--- Material supplied Enclosed Below ---
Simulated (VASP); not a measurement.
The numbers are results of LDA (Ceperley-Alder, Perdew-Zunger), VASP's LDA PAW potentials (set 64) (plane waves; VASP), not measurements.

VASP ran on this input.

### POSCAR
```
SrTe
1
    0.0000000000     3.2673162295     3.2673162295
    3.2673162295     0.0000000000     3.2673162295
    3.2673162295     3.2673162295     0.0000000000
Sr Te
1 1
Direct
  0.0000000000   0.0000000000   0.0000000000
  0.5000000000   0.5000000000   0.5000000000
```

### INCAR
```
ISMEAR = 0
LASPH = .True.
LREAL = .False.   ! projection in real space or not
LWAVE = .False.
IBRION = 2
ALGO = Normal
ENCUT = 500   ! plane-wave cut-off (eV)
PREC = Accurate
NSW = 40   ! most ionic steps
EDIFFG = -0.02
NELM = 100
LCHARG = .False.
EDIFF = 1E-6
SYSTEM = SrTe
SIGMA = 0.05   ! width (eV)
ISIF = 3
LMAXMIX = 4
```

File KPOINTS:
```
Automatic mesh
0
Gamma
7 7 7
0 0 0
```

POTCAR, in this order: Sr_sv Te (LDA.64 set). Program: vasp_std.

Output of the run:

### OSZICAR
--- End of Enclosed Material supplied ---

Task item: Up to and including the line that holds "Output of the", reproduce the records above exactly from their first line, and give nothing else.

Result:
Simulated (VASP); not a measurement.
The numbers are results of LDA (Ceperley-Alder, Perdew-Zunger), VASP's LDA PAW potentials (set 64) (plane waves; VASP), not measurements.

VASP ran on this input.

### POSCAR
```
SrTe
1
    0.0000000000     3.2673162295     3.2673162295
    3.2673162295     0.0000000000     3.2673162295
    3.2673162295     3.2673162295     0.0000000000
Sr Te
1 1
Direct
  0.0000000000   0.0000000000   0.0000000000
  0.5000000000   0.5000000000   0.5000000000
```

### INCAR
```
ISMEAR = 0
LASPH = .True.
LREAL = .False.   ! projection in real space or not
LWAVE = .False.
IBRION = 2
ALGO = Normal
ENCUT = 500   ! plane-wave cut-off (eV)
PREC = Accurate
NSW = 40   ! most ionic steps
EDIFFG = -0.02
NELM = 100
LCHARG = .False.
EDIFF = 1E-6
SYSTEM = SrTe
SIGMA = 0.05   ! width (eV)
ISIF = 3
LMAXMIX = 4
```

File KPOINTS:
```
Automatic mesh
0
Gamma
7 7 7
0 0 0
```

POTCAR, in this order: Sr_sv Te (LDA.64 set). Program: vasp_std.

Output of the run:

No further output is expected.